┄┄┄┄┄┄

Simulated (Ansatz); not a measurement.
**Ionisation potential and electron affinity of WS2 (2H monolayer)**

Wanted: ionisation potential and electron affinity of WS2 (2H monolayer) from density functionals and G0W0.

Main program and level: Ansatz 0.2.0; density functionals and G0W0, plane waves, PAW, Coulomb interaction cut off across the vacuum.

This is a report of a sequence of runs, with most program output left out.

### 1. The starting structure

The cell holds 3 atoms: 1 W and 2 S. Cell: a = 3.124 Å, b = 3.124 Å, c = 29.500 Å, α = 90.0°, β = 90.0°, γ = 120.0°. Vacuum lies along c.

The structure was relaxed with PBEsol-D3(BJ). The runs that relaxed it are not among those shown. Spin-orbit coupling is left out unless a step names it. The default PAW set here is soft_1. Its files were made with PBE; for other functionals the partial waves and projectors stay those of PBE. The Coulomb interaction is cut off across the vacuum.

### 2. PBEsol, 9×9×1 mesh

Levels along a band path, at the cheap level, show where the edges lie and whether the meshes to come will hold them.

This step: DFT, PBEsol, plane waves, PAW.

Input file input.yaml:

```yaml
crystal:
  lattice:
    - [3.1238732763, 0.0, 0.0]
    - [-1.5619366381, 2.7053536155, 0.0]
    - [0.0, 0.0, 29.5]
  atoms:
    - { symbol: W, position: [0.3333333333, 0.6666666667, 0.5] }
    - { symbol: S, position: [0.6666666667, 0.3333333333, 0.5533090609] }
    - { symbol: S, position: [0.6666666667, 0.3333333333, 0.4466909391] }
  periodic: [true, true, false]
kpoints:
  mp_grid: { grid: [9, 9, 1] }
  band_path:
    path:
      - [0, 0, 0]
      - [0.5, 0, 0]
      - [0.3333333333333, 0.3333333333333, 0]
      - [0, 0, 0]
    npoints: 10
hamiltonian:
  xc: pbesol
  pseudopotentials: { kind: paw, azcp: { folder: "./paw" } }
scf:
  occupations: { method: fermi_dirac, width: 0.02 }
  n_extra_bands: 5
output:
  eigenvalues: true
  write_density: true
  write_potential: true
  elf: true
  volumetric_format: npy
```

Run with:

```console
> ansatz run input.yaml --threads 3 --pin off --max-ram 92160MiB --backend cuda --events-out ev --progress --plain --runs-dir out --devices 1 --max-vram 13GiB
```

┄┄┄┄┄┄

[Brief] Using the data above, reproduce exactly the lines between those holding "### 1. The starting structure" and "### 2. PBEsol, 9×9×1 mesh", inclusive, and no others.

[Written response]
### 1. The starting structure

The cell holds 3 atoms: 1 W and 2 S. Cell: a = 3.124 Å, b = 3.124 Å, c = 29.500 Å, α = 90.0°, β = 90.0°, γ = 120.0°. Vacuum lies along c.

The structure was relaxed with PBEsol-D3(BJ). The runs that relaxed it are not among those shown. Spin-orbit coupling is left out unless a step names it. The default PAW set here is soft_1. Its files were made with PBE; for other functionals the partial waves and projectors stay those of PBE. The Coulomb interaction is cut off across the vacuum.

### 2. PBEsol, 9×9×1 mesh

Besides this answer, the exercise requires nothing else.